### WORK TASK
Could you repeat all of the entries below, character for character?

PROVIDED MATERIAL Start Marker
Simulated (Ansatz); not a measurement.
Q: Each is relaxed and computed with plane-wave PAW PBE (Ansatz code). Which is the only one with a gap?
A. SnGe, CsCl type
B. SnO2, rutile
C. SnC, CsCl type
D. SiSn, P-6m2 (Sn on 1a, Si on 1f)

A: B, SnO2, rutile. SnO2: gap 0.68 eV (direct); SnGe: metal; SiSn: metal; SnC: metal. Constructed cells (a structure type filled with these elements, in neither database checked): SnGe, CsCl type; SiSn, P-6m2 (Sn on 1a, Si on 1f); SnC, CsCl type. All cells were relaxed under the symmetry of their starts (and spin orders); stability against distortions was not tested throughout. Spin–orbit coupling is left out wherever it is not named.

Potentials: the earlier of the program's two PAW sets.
PROVIDED MATERIAL End Marker

### WORKED SOLUTION
Simulated (Ansatz); not a measurement.
Q: Each is relaxed and computed with plane-wave PAW PBE (Ansatz code). Which is the only one with a gap?
A. SnGe, CsCl type
B. SnO2, rutile
C. SnC, CsCl type
D. SiSn, P-6m2 (Sn on 1a, Si on 1f)

A: B, SnO2, rutile. SnO2: gap 0.68 eV (direct); SnGe: metal; SiSn: metal; SnC: metal. Constructed cells (a structure type filled with these elements, in neither database checked): SnGe, CsCl type; SiSn, P-6m2 (Sn on 1a, Si on 1f); SnC, CsCl type. All cells were relaxed under the symmetry of their starts (and spin orders); stability against distortions was not tested throughout. Spin–orbit coupling is left out wherever it is not named.

Potentials: the earlier of the program's two PAW sets.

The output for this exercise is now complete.